(Given information Opens)

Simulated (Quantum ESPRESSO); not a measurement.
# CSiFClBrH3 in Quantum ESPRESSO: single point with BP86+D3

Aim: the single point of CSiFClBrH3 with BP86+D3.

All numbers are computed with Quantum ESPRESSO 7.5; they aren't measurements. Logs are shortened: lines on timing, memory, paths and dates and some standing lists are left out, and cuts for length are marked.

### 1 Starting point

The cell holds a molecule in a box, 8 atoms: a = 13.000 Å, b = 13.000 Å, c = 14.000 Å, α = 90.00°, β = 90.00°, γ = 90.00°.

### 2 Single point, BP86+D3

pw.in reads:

(Given information Closes)

# [Work order]
Starting at the line above that holds "All numbers are" and ending at the line that holds "### 2 Single point, BP86+D3", transcribe each line exactly and include no other lines.

# [Solution]
All numbers are computed with Quantum ESPRESSO 7.5; they aren't measurements. Logs are shortened: lines on timing, memory, paths and dates and some standing lists are left out, and cuts for length are marked.

### 1 Starting point

The cell holds a molecule in a box, 8 atoms: a = 13.000 Å, b = 13.000 Å, c = 14.000 Å, α = 90.00°, β = 90.00°, γ = 90.00°.

### 2 Single point, BP86+D3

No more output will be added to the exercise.